(Data Opens)

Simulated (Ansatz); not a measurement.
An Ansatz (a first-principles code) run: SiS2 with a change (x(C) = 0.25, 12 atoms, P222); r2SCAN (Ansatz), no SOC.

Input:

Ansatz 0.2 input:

(Data Closes)

Assigned task: Every entry is to be restated exactly, with no line dropped.

Exercise solution:
Simulated (Ansatz); not a measurement.
An Ansatz (a first-principles code) run: SiS2 with a change (x(C) = 0.25, 12 atoms, P222); r2SCAN (Ansatz), no SOC.

Input:

Ansatz 0.2 input:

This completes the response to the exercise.